### Work request:
Print every line of the listing below, starting with the line that holds "The structure is" and going on through the line that holds "Cell and atoms are", both included, and print nothing else.

───

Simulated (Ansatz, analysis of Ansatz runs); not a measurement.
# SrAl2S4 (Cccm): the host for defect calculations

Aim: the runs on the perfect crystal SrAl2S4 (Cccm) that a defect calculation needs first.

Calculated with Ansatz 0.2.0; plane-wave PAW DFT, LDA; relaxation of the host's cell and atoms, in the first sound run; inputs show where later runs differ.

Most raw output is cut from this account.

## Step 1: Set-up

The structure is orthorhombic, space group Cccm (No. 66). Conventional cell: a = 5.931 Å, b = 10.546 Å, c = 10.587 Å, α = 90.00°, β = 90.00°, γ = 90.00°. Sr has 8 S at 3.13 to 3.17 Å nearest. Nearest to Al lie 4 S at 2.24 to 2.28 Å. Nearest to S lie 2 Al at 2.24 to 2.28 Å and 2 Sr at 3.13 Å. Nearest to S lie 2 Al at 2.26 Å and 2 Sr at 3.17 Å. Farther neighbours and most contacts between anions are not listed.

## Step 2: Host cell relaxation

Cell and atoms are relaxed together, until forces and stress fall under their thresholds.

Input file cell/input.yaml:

───

### Answer box:
The structure is orthorhombic, space group Cccm (No. 66). Conventional cell: a = 5.931 Å, b = 10.546 Å, c = 10.587 Å, α = 90.00°, β = 90.00°, γ = 90.00°. Sr has 8 S at 3.13 to 3.17 Å nearest. Nearest to Al lie 4 S at 2.24 to 2.28 Å. Nearest to S lie 2 Al at 2.24 to 2.28 Å and 2 Sr at 3.13 Å. Nearest to S lie 2 Al at 2.26 Å and 2 Sr at 3.17 Å. Farther neighbours and most contacts between anions are not listed.

## Step 2: Host cell relaxation

Cell and atoms are relaxed together, until forces and stress fall under their thresholds.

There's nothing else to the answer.